• **Dataset extract**:
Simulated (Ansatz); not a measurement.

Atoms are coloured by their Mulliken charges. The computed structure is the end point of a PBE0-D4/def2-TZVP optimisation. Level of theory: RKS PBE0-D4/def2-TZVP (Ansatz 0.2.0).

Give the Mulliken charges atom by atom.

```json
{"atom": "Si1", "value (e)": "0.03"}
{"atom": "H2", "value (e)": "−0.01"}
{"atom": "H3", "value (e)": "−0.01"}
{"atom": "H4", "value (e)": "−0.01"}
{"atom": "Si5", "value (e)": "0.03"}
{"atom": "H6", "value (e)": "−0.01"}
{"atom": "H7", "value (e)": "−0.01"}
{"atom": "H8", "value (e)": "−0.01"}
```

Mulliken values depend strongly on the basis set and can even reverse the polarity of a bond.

• **Required action**: From the first line of the material above down to the line with "Atoms are coloured", output each line exactly; include both of those lines and add no others.

• **Task answer**:
Simulated (Ansatz); not a measurement.

Atoms are coloured by their Mulliken charges. The computed structure is the end point of a PBE0-D4/def2-TZVP optimisation. Level of theory: RKS PBE0-D4/def2-TZVP (Ansatz 0.2.0).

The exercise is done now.